## [Excerpted records]
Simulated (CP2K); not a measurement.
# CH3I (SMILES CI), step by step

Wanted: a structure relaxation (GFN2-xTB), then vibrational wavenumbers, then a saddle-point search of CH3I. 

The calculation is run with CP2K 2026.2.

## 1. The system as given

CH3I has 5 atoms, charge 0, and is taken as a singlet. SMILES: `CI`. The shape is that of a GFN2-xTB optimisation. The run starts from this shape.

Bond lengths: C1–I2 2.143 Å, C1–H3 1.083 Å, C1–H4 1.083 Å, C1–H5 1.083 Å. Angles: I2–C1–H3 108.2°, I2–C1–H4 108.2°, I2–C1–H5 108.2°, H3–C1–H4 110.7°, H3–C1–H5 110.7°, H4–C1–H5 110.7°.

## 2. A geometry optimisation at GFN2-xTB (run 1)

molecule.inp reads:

## [Assigned task]
Your task is to copy every record exactly.

## [Problem solution]
Simulated (CP2K); not a measurement.
# CH3I (SMILES CI), step by step

Wanted: a structure relaxation (GFN2-xTB), then vibrational wavenumbers, then a saddle-point search of CH3I. 

The calculation is run with CP2K 2026.2.

## 1. The system as given

CH3I has 5 atoms, charge 0, and is taken as a singlet. SMILES: `CI`. The shape is that of a GFN2-xTB optimisation. The run starts from this shape.

Bond lengths: C1–I2 2.143 Å, C1–H3 1.083 Å, C1–H4 1.083 Å, C1–H5 1.083 Å. Angles: I2–C1–H3 108.2°, I2–C1–H4 108.2°, I2–C1–H5 108.2°, H3–C1–H4 110.7°, H3–C1–H5 110.7°, H4–C1–H5 110.7°.

## 2. A geometry optimisation at GFN2-xTB (run 1)

molecule.inp reads:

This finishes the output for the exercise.